* Dataset excerpts
======

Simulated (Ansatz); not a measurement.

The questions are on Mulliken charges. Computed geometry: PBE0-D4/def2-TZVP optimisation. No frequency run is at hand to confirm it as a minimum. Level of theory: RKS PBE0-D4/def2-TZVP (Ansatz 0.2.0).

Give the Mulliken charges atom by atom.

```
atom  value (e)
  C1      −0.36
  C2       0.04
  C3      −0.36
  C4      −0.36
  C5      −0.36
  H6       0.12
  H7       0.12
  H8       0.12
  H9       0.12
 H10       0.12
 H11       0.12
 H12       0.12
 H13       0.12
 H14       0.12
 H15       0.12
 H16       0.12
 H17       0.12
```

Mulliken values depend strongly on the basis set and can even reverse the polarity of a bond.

======

* Task item
An exact transcription of every record above is required.

* Response
Simulated (Ansatz); not a measurement.

The questions are on Mulliken charges. Computed geometry: PBE0-D4/def2-TZVP optimisation. No frequency run is at hand to confirm it as a minimum. Level of theory: RKS PBE0-D4/def2-TZVP (Ansatz 0.2.0).

Give the Mulliken charges atom by atom.

```
atom  value (e)
  C1      −0.36
  C2       0.04
  C3      −0.36
  C4      −0.36
  C5      −0.36
  H6       0.12
  H7       0.12
  H8       0.12
  H9       0.12
 H10       0.12
 H11       0.12
 H12       0.12
 H13       0.12
 H14       0.12
 H15       0.12
 H16       0.12
 H17       0.12
```

Mulliken values depend strongly on the basis set and can even reverse the polarity of a bond.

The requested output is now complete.